________
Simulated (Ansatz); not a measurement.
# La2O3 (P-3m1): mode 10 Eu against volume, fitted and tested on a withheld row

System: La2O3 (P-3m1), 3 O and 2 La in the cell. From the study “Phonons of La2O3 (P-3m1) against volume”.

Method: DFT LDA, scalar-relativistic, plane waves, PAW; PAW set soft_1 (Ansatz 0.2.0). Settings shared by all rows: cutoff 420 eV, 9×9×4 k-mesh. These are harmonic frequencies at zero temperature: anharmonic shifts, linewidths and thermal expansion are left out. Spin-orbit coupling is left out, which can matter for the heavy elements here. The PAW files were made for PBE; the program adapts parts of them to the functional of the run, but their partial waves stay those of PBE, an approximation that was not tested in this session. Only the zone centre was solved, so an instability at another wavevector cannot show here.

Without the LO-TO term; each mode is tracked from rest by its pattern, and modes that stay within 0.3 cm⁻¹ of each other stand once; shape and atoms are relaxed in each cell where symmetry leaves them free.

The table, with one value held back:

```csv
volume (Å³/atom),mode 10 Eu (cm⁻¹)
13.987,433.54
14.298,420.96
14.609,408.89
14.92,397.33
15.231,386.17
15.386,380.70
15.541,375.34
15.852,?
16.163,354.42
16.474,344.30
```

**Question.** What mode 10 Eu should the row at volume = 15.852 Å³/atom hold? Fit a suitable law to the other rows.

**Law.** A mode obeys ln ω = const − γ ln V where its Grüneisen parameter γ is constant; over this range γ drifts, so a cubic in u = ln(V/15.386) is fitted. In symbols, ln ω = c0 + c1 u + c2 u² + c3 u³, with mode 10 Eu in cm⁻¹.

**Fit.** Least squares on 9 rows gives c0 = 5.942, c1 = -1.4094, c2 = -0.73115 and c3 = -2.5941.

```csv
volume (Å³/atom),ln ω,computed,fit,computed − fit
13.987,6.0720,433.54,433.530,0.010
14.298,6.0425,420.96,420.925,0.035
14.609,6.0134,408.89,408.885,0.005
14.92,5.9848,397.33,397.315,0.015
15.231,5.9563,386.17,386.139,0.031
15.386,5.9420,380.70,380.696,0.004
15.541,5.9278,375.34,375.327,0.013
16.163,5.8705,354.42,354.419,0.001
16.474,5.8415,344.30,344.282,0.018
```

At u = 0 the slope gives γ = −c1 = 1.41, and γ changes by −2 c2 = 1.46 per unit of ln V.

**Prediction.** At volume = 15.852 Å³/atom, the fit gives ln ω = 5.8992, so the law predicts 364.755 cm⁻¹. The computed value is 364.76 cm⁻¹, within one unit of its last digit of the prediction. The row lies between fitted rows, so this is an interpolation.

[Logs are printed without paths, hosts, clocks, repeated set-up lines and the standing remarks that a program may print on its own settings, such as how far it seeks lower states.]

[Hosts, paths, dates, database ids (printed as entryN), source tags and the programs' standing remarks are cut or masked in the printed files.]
________

Print the records verbatim, stopping after the "System: La2O3 (P-3m1), 3" line.

Exercise answer:
Simulated (Ansatz); not a measurement.
# La2O3 (P-3m1): mode 10 Eu against volume, fitted and tested on a withheld row

System: La2O3 (P-3m1), 3 O and 2 La in the cell. From the study “Phonons of La2O3 (P-3m1) against volume”.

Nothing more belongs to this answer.